» **Activity**
Type out the records again, exactly as they are.

» **Listed entries**
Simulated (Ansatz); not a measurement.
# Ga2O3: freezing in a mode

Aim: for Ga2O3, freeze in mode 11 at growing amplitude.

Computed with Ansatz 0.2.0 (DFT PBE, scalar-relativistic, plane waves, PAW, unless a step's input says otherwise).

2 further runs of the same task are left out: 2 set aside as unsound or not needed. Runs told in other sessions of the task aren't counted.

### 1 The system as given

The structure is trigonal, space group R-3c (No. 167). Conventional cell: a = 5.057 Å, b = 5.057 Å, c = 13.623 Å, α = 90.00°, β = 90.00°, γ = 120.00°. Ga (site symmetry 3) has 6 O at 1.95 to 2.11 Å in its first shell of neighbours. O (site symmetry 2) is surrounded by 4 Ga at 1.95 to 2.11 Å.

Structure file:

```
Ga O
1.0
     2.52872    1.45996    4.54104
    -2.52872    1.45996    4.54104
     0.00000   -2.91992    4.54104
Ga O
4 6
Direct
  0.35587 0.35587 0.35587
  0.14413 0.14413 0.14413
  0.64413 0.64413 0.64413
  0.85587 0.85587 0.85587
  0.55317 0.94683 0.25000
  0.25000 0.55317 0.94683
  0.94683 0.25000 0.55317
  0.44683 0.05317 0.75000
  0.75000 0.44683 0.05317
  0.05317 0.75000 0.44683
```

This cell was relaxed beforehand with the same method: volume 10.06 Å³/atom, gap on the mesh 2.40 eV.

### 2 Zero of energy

» **Answer space**
Simulated (Ansatz); not a measurement.
# Ga2O3: freezing in a mode

Aim: for Ga2O3, freeze in mode 11 at growing amplitude.

Computed with Ansatz 0.2.0 (DFT PBE, scalar-relativistic, plane waves, PAW, unless a step's input says otherwise).

2 further runs of the same task are left out: 2 set aside as unsound or not needed. Runs told in other sessions of the task aren't counted.

### 1 The system as given

The structure is trigonal, space group R-3c (No. 167). Conventional cell: a = 5.057 Å, b = 5.057 Å, c = 13.623 Å, α = 90.00°, β = 90.00°, γ = 120.00°. Ga (site symmetry 3) has 6 O at 1.95 to 2.11 Å in its first shell of neighbours. O (site symmetry 2) is surrounded by 4 Ga at 1.95 to 2.11 Å.

Structure file:

```
Ga O
1.0
     2.52872    1.45996    4.54104
    -2.52872    1.45996    4.54104
     0.00000   -2.91992    4.54104
Ga O
4 6
Direct
  0.35587 0.35587 0.35587
  0.14413 0.14413 0.14413
  0.64413 0.64413 0.64413
  0.85587 0.85587 0.85587
  0.55317 0.94683 0.25000
  0.25000 0.55317 0.94683
  0.94683 0.25000 0.55317
  0.44683 0.05317 0.75000
  0.75000 0.44683 0.05317
  0.05317 0.75000 0.44683
```

This cell was relaxed beforehand with the same method: volume 10.06 Å³/atom, gap on the mesh 2.40 eV.

### 2 Zero of energy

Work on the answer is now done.